§

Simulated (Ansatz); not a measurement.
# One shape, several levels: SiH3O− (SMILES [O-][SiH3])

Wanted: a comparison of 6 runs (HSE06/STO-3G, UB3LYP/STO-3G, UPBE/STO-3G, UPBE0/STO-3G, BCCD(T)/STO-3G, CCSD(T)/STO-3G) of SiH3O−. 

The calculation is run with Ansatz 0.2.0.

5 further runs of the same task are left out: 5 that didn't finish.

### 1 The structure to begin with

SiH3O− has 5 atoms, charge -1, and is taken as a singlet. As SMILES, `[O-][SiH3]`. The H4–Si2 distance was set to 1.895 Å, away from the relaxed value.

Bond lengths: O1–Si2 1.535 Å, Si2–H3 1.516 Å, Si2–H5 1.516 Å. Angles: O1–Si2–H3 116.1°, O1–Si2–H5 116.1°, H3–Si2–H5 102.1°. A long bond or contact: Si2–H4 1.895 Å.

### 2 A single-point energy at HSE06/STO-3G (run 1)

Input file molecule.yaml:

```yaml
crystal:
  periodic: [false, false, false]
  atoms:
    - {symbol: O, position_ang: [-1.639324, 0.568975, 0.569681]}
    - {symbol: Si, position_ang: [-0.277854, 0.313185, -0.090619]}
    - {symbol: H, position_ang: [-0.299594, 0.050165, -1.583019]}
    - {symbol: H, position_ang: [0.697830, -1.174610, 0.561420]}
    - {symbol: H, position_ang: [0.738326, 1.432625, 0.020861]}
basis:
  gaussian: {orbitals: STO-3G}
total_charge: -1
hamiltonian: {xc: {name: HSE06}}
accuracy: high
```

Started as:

§

WORK ORDER →
Retype the listing exactly.

ANSWER AREA →
Simulated (Ansatz); not a measurement.
# One shape, several levels: SiH3O− (SMILES [O-][SiH3])

Wanted: a comparison of 6 runs (HSE06/STO-3G, UB3LYP/STO-3G, UPBE/STO-3G, UPBE0/STO-3G, BCCD(T)/STO-3G, CCSD(T)/STO-3G) of SiH3O−. 

The calculation is run with Ansatz 0.2.0.

5 further runs of the same task are left out: 5 that didn't finish.

### 1 The structure to begin with

SiH3O− has 5 atoms, charge -1, and is taken as a singlet. As SMILES, `[O-][SiH3]`. The H4–Si2 distance was set to 1.895 Å, away from the relaxed value.

Bond lengths: O1–Si2 1.535 Å, Si2–H3 1.516 Å, Si2–H5 1.516 Å. Angles: O1–Si2–H3 116.1°, O1–Si2–H5 116.1°, H3–Si2–H5 102.1°. A long bond or contact: Si2–H4 1.895 Å.

### 2 A single-point energy at HSE06/STO-3G (run 1)

Input file molecule.yaml:

```yaml
crystal:
  periodic: [false, false, false]
  atoms:
    - {symbol: O, position_ang: [-1.639324, 0.568975, 0.569681]}
    - {symbol: Si, position_ang: [-0.277854, 0.313185, -0.090619]}
    - {symbol: H, position_ang: [-0.299594, 0.050165, -1.583019]}
    - {symbol: H, position_ang: [0.697830, -1.174610, 0.561420]}
    - {symbol: H, position_ang: [0.738326, 1.432625, 0.020861]}
basis:
  gaussian: {orbitals: STO-3G}
total_charge: -1
hamiltonian: {xc: {name: HSE06}}
accuracy: high
```

Started as:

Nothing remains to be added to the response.